**TASK ITEM:**
Every entry should be transcribed word for word, so that nothing is missing.

**PROVIDED DATA:**
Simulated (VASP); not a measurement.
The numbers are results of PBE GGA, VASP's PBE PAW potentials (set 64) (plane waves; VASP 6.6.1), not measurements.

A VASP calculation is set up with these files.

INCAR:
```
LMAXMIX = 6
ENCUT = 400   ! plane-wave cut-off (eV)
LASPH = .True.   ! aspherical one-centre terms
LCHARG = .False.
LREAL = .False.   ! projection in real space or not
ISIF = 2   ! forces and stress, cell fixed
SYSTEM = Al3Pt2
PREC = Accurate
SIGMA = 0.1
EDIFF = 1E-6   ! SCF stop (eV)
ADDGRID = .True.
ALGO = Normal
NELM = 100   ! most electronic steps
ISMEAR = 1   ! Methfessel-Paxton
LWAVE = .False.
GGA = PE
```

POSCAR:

**ANSWER SECTION:**
Simulated (VASP); not a measurement.
The numbers are results of PBE GGA, VASP's PBE PAW potentials (set 64) (plane waves; VASP 6.6.1), not measurements.

A VASP calculation is set up with these files.

INCAR:
```
LMAXMIX = 6
ENCUT = 400   ! plane-wave cut-off (eV)
LASPH = .True.   ! aspherical one-centre terms
LCHARG = .False.
LREAL = .False.   ! projection in real space or not
ISIF = 2   ! forces and stress, cell fixed
SYSTEM = Al3Pt2
PREC = Accurate
SIGMA = 0.1
EDIFF = 1E-6   ! SCF stop (eV)
ADDGRID = .True.
ALGO = Normal
NELM = 100   ! most electronic steps
ISMEAR = 1   ! Methfessel-Paxton
LWAVE = .False.
GGA = PE
```

POSCAR:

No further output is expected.